▸ AVAILABLE DATA
>>>>>

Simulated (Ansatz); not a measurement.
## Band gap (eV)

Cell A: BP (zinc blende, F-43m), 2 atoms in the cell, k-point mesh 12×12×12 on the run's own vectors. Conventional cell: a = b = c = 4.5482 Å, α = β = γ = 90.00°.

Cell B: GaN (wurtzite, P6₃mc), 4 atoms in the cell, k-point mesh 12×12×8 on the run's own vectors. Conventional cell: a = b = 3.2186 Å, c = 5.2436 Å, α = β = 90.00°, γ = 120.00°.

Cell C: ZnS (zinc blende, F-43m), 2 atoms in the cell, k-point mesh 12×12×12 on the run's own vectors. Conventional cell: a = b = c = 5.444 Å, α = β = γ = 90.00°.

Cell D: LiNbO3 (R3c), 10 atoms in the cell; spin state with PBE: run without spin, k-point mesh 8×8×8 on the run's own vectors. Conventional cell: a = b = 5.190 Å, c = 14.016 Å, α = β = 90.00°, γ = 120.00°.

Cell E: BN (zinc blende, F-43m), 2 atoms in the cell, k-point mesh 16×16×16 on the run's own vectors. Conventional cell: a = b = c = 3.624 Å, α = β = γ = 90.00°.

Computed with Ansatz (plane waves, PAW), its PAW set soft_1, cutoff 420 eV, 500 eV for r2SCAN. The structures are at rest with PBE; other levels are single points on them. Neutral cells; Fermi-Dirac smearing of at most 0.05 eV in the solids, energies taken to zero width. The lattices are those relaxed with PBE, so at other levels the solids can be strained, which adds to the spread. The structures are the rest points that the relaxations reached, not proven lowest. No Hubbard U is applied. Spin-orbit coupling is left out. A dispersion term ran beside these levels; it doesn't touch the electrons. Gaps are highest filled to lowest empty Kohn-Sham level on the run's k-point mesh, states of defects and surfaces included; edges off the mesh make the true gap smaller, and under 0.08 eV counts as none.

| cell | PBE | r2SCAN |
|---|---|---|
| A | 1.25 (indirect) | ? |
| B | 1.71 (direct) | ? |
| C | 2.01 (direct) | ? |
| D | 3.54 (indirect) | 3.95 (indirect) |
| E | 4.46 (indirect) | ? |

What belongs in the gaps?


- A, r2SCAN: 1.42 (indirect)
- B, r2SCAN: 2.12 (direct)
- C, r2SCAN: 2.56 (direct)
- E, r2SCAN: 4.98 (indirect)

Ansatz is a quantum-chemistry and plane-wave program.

<<<<<

▸ WORK INSTRUCTION
Start at the first line of the material. Reproduce every line exactly, ending with the line that holds "Cell C: ZnS".

▸ PROBLEM SOLUTION
Simulated (Ansatz); not a measurement.
## Band gap (eV)

Cell A: BP (zinc blende, F-43m), 2 atoms in the cell, k-point mesh 12×12×12 on the run's own vectors. Conventional cell: a = b = c = 4.5482 Å, α = β = γ = 90.00°.

Cell B: GaN (wurtzite, P6₃mc), 4 atoms in the cell, k-point mesh 12×12×8 on the run's own vectors. Conventional cell: a = b = 3.2186 Å, c = 5.2436 Å, α = β = 90.00°, γ = 120.00°.

Cell C: ZnS (zinc blende, F-43m), 2 atoms in the cell, k-point mesh 12×12×12 on the run's own vectors. Conventional cell: a = b = c = 5.444 Å, α = β = γ = 90.00°.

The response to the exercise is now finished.